**Work order**
Output exactly the lines that run from the top of the entries to the line holding "- Valence electrons: 47", including both of those lines.

<<<<
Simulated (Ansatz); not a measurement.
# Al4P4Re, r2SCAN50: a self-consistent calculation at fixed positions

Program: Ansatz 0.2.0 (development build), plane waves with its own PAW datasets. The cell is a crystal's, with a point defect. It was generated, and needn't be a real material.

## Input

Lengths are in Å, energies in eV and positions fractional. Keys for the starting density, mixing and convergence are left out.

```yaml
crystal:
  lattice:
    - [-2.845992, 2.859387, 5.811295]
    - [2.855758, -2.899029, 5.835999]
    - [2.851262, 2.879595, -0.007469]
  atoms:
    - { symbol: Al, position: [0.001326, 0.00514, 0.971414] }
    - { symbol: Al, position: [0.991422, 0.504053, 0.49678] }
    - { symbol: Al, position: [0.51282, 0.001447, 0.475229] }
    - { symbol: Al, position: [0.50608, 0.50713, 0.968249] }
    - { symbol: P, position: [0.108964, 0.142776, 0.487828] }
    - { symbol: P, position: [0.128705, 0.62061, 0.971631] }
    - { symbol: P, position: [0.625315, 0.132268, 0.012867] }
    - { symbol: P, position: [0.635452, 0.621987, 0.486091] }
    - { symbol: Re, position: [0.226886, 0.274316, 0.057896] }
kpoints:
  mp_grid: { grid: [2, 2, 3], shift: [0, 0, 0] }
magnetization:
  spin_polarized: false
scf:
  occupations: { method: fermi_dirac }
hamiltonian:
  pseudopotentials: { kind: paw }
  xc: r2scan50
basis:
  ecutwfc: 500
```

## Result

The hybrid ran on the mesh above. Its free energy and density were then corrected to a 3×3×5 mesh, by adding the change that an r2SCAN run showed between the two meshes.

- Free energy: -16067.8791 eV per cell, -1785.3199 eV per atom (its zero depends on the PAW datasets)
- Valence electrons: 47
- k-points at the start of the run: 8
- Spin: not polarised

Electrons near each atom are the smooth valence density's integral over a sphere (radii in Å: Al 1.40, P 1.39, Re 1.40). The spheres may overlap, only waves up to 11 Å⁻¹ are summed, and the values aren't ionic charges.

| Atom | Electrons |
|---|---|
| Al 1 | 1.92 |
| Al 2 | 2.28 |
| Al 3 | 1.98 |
>>>>

**Written response**
Simulated (Ansatz); not a measurement.
# Al4P4Re, r2SCAN50: a self-consistent calculation at fixed positions

Program: Ansatz 0.2.0 (development build), plane waves with its own PAW datasets. The cell is a crystal's, with a point defect. It was generated, and needn't be a real material.

## Input

Lengths are in Å, energies in eV and positions fractional. Keys for the starting density, mixing and convergence are left out.

```yaml
crystal:
  lattice:
    - [-2.845992, 2.859387, 5.811295]
    - [2.855758, -2.899029, 5.835999]
    - [2.851262, 2.879595, -0.007469]
  atoms:
    - { symbol: Al, position: [0.001326, 0.00514, 0.971414] }
    - { symbol: Al, position: [0.991422, 0.504053, 0.49678] }
    - { symbol: Al, position: [0.51282, 0.001447, 0.475229] }
    - { symbol: Al, position: [0.50608, 0.50713, 0.968249] }
    - { symbol: P, position: [0.108964, 0.142776, 0.487828] }
    - { symbol: P, position: [0.128705, 0.62061, 0.971631] }
    - { symbol: P, position: [0.625315, 0.132268, 0.012867] }
    - { symbol: P, position: [0.635452, 0.621987, 0.486091] }
    - { symbol: Re, position: [0.226886, 0.274316, 0.057896] }
kpoints:
  mp_grid: { grid: [2, 2, 3], shift: [0, 0, 0] }
magnetization:
  spin_polarized: false
scf:
  occupations: { method: fermi_dirac }
hamiltonian:
  pseudopotentials: { kind: paw }
  xc: r2scan50
basis:
  ecutwfc: 500
```

## Result

The hybrid ran on the mesh above. Its free energy and density were then corrected to a 3×3×5 mesh, by adding the change that an r2SCAN run showed between the two meshes.

- Free energy: -16067.8791 eV per cell, -1785.3199 eV per atom (its zero depends on the PAW datasets)
- Valence electrons: 47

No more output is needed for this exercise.